##########
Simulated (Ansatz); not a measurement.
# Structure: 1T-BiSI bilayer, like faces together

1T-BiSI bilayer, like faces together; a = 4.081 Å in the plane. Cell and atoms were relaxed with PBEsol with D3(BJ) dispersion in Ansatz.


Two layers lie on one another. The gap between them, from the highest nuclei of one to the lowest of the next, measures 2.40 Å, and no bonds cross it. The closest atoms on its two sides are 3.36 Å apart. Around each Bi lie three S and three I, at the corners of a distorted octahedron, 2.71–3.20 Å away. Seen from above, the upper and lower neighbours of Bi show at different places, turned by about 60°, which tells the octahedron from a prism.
##########

_Requirement_: Exactly reproduce the material above.

_Written reply_:
Simulated (Ansatz); not a measurement.
# Structure: 1T-BiSI bilayer, like faces together

1T-BiSI bilayer, like faces together; a = 4.081 Å in the plane. Cell and atoms were relaxed with PBEsol with D3(BJ) dispersion in Ansatz.


Two layers lie on one another. The gap between them, from the highest nuclei of one to the lowest of the next, measures 2.40 Å, and no bonds cross it. The closest atoms on its two sides are 3.36 Å apart. Around each Bi lie three S and three I, at the corners of a distorted octahedron, 2.71–3.20 Å away. Seen from above, the upper and lower neighbours of Bi show at different places, turned by about 60°, which tells the octahedron from a prism.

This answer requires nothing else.